BEGIN ENTRIES SUPPLIED
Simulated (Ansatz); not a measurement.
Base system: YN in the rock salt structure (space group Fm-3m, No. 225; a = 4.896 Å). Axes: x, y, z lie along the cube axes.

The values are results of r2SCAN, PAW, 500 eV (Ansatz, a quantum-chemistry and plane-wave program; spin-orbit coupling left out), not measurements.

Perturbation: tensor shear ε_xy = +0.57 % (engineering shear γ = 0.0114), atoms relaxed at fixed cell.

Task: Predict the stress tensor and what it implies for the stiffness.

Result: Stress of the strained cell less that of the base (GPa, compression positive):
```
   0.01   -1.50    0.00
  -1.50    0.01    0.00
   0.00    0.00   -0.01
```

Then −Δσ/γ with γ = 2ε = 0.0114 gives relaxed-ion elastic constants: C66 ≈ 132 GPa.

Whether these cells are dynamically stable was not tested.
END ENTRIES SUPPLIED

▶ **TASK ITEM**
Within the material above, the line with "Base system: YN" opens the range and the line with "Then −Δσ/γ with" closes it; reproduce that range word for word.

▶ **TASK RESPONSE**
Base system: YN in the rock salt structure (space group Fm-3m, No. 225; a = 4.896 Å). Axes: x, y, z lie along the cube axes.

The values are results of r2SCAN, PAW, 500 eV (Ansatz, a quantum-chemistry and plane-wave program; spin-orbit coupling left out), not measurements.

Perturbation: tensor shear ε_xy = +0.57 % (engineering shear γ = 0.0114), atoms relaxed at fixed cell.

Task: Predict the stress tensor and what it implies for the stiffness.

Result: Stress of the strained cell less that of the base (GPa, compression positive):
```
   0.01   -1.50    0.00
  -1.50    0.01    0.00
   0.00    0.00   -0.01
```

Then −Δσ/γ with γ = 2ε = 0.0114 gives relaxed-ion elastic constants: C66 ≈ 132 GPa.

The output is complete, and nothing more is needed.